◆ GIVEN DATA
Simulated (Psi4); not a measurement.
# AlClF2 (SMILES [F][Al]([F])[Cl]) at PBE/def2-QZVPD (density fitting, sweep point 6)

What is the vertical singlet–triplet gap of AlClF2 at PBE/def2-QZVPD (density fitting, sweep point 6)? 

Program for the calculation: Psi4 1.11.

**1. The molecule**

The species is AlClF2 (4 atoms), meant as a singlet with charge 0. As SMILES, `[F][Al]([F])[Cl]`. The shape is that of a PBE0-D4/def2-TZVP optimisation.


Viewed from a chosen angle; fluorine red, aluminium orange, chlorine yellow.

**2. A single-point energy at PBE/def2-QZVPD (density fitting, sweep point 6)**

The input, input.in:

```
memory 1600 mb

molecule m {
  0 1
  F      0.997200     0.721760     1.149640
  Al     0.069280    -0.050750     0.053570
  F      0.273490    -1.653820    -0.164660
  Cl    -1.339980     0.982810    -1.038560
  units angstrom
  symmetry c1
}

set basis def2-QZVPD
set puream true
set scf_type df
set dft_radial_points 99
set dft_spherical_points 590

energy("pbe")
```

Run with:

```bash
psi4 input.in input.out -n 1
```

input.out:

◆ WORK ORDER
Copy out the entries. Leave every line exactly as it is.

◆ EXERCISE RESULT
Simulated (Psi4); not a measurement.
# AlClF2 (SMILES [F][Al]([F])[Cl]) at PBE/def2-QZVPD (density fitting, sweep point 6)

What is the vertical singlet–triplet gap of AlClF2 at PBE/def2-QZVPD (density fitting, sweep point 6)? 

Program for the calculation: Psi4 1.11.

**1. The molecule**

The species is AlClF2 (4 atoms), meant as a singlet with charge 0. As SMILES, `[F][Al]([F])[Cl]`. The shape is that of a PBE0-D4/def2-TZVP optimisation.


Viewed from a chosen angle; fluorine red, aluminium orange, chlorine yellow.

**2. A single-point energy at PBE/def2-QZVPD (density fitting, sweep point 6)**

The input, input.in:

```
memory 1600 mb

molecule m {
  0 1
  F      0.997200     0.721760     1.149640
  Al     0.069280    -0.050750     0.053570
  F      0.273490    -1.653820    -0.164660
  Cl    -1.339980     0.982810    -1.038560
  units angstrom
  symmetry c1
}

set basis def2-QZVPD
set puream true
set scf_type df
set dft_radial_points 99
set dft_spherical_points 590

energy("pbe")
```

Run with:

```bash
psi4 input.in input.out -n 1
```

input.out:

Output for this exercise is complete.